THE DATA:
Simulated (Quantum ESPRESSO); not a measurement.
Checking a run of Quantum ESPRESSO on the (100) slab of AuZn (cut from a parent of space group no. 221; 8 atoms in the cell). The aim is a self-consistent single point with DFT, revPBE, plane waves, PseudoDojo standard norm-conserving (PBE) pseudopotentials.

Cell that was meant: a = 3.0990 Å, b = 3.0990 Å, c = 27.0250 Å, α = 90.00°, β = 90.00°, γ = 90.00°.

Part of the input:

WORK INSTRUCTION:
When you reach the end of the data above, set it all down again unchanged.

TASK RESPONSE:
Simulated (Quantum ESPRESSO); not a measurement.
Checking a run of Quantum ESPRESSO on the (100) slab of AuZn (cut from a parent of space group no. 221; 8 atoms in the cell). The aim is a self-consistent single point with DFT, revPBE, plane waves, PseudoDojo standard norm-conserving (PBE) pseudopotentials.

Cell that was meant: a = 3.0990 Å, b = 3.0990 Å, c = 27.0250 Å, α = 90.00°, β = 90.00°, γ = 90.00°.

Part of the input:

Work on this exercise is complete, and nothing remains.